**ASSIGNMENT:** Only the records, repeated exactly, should make up the response.

*** Block opens ***

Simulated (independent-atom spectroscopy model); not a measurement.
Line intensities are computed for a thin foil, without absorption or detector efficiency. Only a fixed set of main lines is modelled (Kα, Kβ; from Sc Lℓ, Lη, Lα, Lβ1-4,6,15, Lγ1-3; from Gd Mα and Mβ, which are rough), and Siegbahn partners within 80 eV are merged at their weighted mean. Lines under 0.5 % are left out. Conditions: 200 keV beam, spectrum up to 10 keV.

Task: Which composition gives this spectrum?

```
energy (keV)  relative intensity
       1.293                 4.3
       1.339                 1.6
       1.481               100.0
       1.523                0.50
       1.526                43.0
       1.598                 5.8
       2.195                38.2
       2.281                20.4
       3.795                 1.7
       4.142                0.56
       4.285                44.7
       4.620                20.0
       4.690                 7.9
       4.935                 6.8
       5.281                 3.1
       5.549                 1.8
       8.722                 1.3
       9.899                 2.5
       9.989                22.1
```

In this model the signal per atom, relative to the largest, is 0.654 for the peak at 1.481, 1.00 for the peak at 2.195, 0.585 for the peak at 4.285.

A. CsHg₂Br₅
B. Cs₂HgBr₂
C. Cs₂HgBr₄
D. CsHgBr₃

*** Block closes ***

**TASK ANSWER:**
Simulated (independent-atom spectroscopy model); not a measurement.
Line intensities are computed for a thin foil, without absorption or detector efficiency. Only a fixed set of main lines is modelled (Kα, Kβ; from Sc Lℓ, Lη, Lα, Lβ1-4,6,15, Lγ1-3; from Gd Mα and Mβ, which are rough), and Siegbahn partners within 80 eV are merged at their weighted mean. Lines under 0.5 % are left out. Conditions: 200 keV beam, spectrum up to 10 keV.

Task: Which composition gives this spectrum?

```
energy (keV)  relative intensity
       1.293                 4.3
       1.339                 1.6
       1.481               100.0
       1.523                0.50
       1.526                43.0
       1.598                 5.8
       2.195                38.2
       2.281                20.4
       3.795                 1.7
       4.142                0.56
       4.285                44.7
       4.620                20.0
       4.690                 7.9
       4.935                 6.8
       5.281                 3.1
       5.549                 1.8
       8.722                 1.3
       9.899                 2.5
       9.989                22.1
```

In this model the signal per atom, relative to the largest, is 0.654 for the peak at 1.481, 1.00 for the peak at 2.195, 0.585 for the peak at 4.285.

A. CsHg₂Br₅
B. Cs₂HgBr₂
C. Cs₂HgBr₄
D. CsHgBr₃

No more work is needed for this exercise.